▬▬▬

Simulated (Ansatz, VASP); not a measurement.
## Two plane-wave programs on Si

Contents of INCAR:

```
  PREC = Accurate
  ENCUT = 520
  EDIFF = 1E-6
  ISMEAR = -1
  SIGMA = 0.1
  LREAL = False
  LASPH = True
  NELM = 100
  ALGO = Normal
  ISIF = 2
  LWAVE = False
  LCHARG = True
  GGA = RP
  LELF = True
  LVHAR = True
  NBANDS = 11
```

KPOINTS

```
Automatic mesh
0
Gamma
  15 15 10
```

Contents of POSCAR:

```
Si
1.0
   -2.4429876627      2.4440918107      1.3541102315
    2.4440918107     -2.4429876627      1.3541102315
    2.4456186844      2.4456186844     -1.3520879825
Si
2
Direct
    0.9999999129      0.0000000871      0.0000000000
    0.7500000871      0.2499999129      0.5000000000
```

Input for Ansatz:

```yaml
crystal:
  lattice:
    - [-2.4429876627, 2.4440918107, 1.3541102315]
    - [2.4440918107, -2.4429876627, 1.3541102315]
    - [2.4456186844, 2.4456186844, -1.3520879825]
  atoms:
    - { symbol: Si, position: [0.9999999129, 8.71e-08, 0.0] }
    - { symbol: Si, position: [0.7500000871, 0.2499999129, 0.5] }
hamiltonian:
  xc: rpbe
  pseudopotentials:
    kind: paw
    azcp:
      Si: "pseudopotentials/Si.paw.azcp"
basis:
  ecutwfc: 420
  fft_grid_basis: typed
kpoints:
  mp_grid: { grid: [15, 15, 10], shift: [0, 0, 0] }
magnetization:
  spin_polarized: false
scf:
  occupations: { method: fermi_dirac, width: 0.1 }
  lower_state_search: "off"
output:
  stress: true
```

▬▬▬

ACTION ITEM: What you need to do is retype all the entries exactly as written.

WRITTEN ANSWER:
Simulated (Ansatz, VASP); not a measurement.
## Two plane-wave programs on Si

Contents of INCAR:

```
  PREC = Accurate
  ENCUT = 520
  EDIFF = 1E-6
  ISMEAR = -1
  SIGMA = 0.1
  LREAL = False
  LASPH = True
  NELM = 100
  ALGO = Normal
  ISIF = 2
  LWAVE = False
  LCHARG = True
  GGA = RP
  LELF = True
  LVHAR = True
  NBANDS = 11
```

KPOINTS

```
Automatic mesh
0
Gamma
  15 15 10
```

Contents of POSCAR:

```
Si
1.0
   -2.4429876627      2.4440918107      1.3541102315
    2.4440918107     -2.4429876627      1.3541102315
    2.4456186844      2.4456186844     -1.3520879825
Si
2
Direct
    0.9999999129      0.0000000871      0.0000000000
    0.7500000871      0.2499999129      0.5000000000
```

Input for Ansatz:

```yaml
crystal:
  lattice:
    - [-2.4429876627, 2.4440918107, 1.3541102315]
    - [2.4440918107, -2.4429876627, 1.3541102315]
    - [2.4456186844, 2.4456186844, -1.3520879825]
  atoms:
    - { symbol: Si, position: [0.9999999129, 8.71e-08, 0.0] }
    - { symbol: Si, position: [0.7500000871, 0.2499999129, 0.5] }
hamiltonian:
  xc: rpbe
  pseudopotentials:
    kind: paw
    azcp:
      Si: "pseudopotentials/Si.paw.azcp"
basis:
  ecutwfc: 420
  fft_grid_basis: typed
kpoints:
  mp_grid: { grid: [15, 15, 10], shift: [0, 0, 0] }
magnetization:
  spin_polarized: false
scf:
  occupations: { method: fermi_dirac, width: 0.1 }
  lower_state_search: "off"
output:
  stress: true
```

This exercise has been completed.